Data to examine START

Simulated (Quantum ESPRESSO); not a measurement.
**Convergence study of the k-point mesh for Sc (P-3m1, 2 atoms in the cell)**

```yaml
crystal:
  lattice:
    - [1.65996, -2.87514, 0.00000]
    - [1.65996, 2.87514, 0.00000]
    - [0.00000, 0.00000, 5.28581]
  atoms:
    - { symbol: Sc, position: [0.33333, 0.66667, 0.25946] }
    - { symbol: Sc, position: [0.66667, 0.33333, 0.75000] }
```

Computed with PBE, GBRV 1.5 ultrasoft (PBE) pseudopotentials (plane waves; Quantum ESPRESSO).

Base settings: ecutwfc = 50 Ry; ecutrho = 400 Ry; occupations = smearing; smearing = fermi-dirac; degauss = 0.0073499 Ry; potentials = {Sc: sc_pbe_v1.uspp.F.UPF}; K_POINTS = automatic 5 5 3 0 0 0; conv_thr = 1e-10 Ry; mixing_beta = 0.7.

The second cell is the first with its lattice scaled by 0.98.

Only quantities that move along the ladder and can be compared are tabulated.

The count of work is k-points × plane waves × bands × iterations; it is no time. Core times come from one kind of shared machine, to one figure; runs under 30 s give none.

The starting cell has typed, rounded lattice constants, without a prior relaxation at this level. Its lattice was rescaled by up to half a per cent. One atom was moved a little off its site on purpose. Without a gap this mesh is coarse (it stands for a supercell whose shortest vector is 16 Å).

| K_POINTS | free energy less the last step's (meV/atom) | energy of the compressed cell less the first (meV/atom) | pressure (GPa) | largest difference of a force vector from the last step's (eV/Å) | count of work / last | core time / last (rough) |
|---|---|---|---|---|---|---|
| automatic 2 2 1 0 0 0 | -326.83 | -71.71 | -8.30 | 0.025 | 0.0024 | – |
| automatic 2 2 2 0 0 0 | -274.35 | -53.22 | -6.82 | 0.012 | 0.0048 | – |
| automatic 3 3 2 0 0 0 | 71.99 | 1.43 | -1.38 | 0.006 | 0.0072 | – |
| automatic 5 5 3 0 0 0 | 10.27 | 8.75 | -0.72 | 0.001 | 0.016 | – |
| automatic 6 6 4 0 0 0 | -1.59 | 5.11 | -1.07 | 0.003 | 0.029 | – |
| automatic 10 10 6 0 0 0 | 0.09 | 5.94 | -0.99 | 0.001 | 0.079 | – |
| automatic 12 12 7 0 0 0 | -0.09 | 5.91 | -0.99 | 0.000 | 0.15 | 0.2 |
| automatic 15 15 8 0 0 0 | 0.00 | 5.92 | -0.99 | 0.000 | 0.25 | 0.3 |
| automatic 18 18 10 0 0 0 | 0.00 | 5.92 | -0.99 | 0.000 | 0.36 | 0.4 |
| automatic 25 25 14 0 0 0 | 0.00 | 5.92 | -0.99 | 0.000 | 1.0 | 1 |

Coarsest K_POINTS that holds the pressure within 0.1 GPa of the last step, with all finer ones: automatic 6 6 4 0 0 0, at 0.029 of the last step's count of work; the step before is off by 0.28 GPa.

Data to examine END

Assigned task: Transcribe only, please, the lines from the first line of the records through the line with "The starting cell". Both of those lines are included.

Task solution:
Simulated (Quantum ESPRESSO); not a measurement.
**Convergence study of the k-point mesh for Sc (P-3m1, 2 atoms in the cell)**

```yaml
crystal:
  lattice:
    - [1.65996, -2.87514, 0.00000]
    - [1.65996, 2.87514, 0.00000]
    - [0.00000, 0.00000, 5.28581]
  atoms:
    - { symbol: Sc, position: [0.33333, 0.66667, 0.25946] }
    - { symbol: Sc, position: [0.66667, 0.33333, 0.75000] }
```

Computed with PBE, GBRV 1.5 ultrasoft (PBE) pseudopotentials (plane waves; Quantum ESPRESSO).

Base settings: ecutwfc = 50 Ry; ecutrho = 400 Ry; occupations = smearing; smearing = fermi-dirac; degauss = 0.0073499 Ry; potentials = {Sc: sc_pbe_v1.uspp.F.UPF}; K_POINTS = automatic 5 5 3 0 0 0; conv_thr = 1e-10 Ry; mixing_beta = 0.7.

The second cell is the first with its lattice scaled by 0.98.

Only quantities that move along the ladder and can be compared are tabulated.

The count of work is k-points × plane waves × bands × iterations; it is no time. Core times come from one kind of shared machine, to one figure; runs under 30 s give none.

The starting cell has typed, rounded lattice constants, without a prior relaxation at this level. Its lattice was rescaled by up to half a per cent. One atom was moved a little off its site on purpose. Without a gap this mesh is coarse (it stands for a supercell whose shortest vector is 16 Å).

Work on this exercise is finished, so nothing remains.